The answer should consist solely of the lines from the first one below through the line containing "The hybrid ran", copied exactly.

Record set:
* * * * *

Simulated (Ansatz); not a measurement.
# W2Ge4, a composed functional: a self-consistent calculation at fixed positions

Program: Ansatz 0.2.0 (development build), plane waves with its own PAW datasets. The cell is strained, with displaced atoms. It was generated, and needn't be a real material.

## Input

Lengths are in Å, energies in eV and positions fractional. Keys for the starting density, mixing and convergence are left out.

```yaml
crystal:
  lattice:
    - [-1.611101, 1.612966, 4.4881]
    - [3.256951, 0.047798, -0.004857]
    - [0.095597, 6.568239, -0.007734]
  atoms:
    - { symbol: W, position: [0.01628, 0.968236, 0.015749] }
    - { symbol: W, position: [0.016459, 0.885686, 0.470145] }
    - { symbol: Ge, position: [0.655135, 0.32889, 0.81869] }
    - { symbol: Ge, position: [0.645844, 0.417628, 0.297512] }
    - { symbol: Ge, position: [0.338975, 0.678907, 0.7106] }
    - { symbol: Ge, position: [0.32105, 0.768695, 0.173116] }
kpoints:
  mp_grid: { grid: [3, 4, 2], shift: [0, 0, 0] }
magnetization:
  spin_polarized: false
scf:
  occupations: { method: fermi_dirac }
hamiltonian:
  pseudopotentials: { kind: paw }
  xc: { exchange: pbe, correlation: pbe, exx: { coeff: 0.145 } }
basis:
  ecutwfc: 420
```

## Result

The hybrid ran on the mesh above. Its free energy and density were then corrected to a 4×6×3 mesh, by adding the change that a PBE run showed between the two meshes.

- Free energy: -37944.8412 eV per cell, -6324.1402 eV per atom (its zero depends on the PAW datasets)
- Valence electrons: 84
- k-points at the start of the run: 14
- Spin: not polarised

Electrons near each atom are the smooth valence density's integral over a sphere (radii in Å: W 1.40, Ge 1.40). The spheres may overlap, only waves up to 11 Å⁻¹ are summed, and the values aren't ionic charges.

* * * * *

Your solution:
Simulated (Ansatz); not a measurement.
# W2Ge4, a composed functional: a self-consistent calculation at fixed positions

Program: Ansatz 0.2.0 (development build), plane waves with its own PAW datasets. The cell is strained, with displaced atoms. It was generated, and needn't be a real material.

## Input

Lengths are in Å, energies in eV and positions fractional. Keys for the starting density, mixing and convergence are left out.

```yaml
crystal:
  lattice:
    - [-1.611101, 1.612966, 4.4881]
    - [3.256951, 0.047798, -0.004857]
    - [0.095597, 6.568239, -0.007734]
  atoms:
    - { symbol: W, position: [0.01628, 0.968236, 0.015749] }
    - { symbol: W, position: [0.016459, 0.885686, 0.470145] }
    - { symbol: Ge, position: [0.655135, 0.32889, 0.81869] }
    - { symbol: Ge, position: [0.645844, 0.417628, 0.297512] }
    - { symbol: Ge, position: [0.338975, 0.678907, 0.7106] }
    - { symbol: Ge, position: [0.32105, 0.768695, 0.173116] }
kpoints:
  mp_grid: { grid: [3, 4, 2], shift: [0, 0, 0] }
magnetization:
  spin_polarized: false
scf:
  occupations: { method: fermi_dirac }
hamiltonian:
  pseudopotentials: { kind: paw }
  xc: { exchange: pbe, correlation: pbe, exx: { coeff: 0.145 } }
basis:
  ecutwfc: 420
```

## Result

The hybrid ran on the mesh above. Its free energy and density were then corrected to a 4×6×3 mesh, by adding the change that a PBE run showed between the two meshes.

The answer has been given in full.